########################################
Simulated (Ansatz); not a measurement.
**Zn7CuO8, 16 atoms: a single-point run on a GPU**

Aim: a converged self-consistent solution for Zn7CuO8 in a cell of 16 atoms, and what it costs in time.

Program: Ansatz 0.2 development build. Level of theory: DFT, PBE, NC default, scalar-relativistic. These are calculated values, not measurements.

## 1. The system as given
########################################

**WORK ORDER:**
Please reproduce every record shown above, exactly as written.

**ANSWER AREA:**
Simulated (Ansatz); not a measurement.
**Zn7CuO8, 16 atoms: a single-point run on a GPU**

Aim: a converged self-consistent solution for Zn7CuO8 in a cell of 16 atoms, and what it costs in time.

Program: Ansatz 0.2 development build. Level of theory: DFT, PBE, NC default, scalar-relativistic. These are calculated values, not measurements.

## 1. The system as given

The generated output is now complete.